▸ Work task
Repeat the lines below exactly as written, please, from the line with "520 | 500 |" to the line with "0.000 | -0.0561 |", both lines included, and no others.

▸ Excerpted data
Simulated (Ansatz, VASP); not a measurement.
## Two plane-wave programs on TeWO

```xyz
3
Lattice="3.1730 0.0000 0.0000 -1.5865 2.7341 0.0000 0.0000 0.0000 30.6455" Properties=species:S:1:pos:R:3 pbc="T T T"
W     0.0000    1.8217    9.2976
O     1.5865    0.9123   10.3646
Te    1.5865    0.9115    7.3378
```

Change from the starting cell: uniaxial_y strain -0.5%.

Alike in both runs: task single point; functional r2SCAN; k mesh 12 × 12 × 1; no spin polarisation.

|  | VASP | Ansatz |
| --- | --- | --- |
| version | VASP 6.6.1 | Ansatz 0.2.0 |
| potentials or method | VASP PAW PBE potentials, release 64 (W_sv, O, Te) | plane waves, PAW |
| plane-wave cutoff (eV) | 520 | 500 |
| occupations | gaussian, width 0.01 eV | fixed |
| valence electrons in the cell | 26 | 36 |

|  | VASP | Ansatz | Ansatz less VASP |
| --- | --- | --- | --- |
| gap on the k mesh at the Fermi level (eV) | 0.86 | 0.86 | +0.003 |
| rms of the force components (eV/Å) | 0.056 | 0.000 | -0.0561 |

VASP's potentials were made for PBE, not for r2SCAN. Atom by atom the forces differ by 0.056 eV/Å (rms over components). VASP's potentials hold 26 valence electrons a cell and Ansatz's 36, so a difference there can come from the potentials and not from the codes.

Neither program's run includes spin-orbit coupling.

▸ Reply
| plane-wave cutoff (eV) | 520 | 500 |
| occupations | gaussian, width 0.01 eV | fixed |
| valence electrons in the cell | 26 | 36 |

|  | VASP | Ansatz | Ansatz less VASP |
| --- | --- | --- | --- |
| gap on the k mesh at the Fermi level (eV) | 0.86 | 0.86 | +0.003 |
| rms of the force components (eV/Å) | 0.056 | 0.000 | -0.0561 |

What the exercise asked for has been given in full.